### RECORDS SUPPLIED
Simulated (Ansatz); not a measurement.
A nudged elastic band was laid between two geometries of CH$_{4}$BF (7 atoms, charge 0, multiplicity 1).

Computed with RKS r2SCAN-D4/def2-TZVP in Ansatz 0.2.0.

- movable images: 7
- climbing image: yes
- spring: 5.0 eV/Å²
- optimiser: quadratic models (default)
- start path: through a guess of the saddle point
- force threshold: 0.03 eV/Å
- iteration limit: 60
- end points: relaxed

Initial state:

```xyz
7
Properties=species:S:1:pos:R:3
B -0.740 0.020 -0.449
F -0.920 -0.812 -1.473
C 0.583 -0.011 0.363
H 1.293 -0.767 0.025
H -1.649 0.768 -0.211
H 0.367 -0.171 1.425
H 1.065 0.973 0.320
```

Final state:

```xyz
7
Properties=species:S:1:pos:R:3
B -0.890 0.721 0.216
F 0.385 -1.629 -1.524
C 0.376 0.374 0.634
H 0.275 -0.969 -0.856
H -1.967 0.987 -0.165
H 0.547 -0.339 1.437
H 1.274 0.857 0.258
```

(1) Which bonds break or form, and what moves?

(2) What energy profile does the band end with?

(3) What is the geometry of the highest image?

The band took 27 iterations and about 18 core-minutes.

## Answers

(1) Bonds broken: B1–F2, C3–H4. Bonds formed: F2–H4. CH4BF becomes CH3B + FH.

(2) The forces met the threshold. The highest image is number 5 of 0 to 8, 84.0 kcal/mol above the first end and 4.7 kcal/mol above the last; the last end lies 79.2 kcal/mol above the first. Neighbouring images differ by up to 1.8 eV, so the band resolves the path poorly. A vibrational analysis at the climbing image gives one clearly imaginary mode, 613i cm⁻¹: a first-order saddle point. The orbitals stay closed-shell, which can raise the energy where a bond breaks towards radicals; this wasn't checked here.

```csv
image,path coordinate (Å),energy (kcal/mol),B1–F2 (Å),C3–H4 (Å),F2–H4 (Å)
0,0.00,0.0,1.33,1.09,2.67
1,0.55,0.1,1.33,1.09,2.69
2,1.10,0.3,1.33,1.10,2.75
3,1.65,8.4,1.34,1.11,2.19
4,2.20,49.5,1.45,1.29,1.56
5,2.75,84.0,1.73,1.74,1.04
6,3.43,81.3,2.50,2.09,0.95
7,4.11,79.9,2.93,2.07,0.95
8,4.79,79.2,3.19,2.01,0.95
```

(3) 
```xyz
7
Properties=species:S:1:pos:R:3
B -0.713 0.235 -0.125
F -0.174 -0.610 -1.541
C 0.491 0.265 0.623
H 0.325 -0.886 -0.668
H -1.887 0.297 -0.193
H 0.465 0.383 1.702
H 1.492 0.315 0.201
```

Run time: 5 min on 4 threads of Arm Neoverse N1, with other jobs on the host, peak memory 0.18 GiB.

### WORK ORDER
Only the lines from the beginning of the entries through the line bearing "- spring: 5.0 eV/Å²" should be returned, each exactly as written.

### RESPONSE
Simulated (Ansatz); not a measurement.
A nudged elastic band was laid between two geometries of CH$_{4}$BF (7 atoms, charge 0, multiplicity 1).

Computed with RKS r2SCAN-D4/def2-TZVP in Ansatz 0.2.0.

- movable images: 7
- climbing image: yes
- spring: 5.0 eV/Å²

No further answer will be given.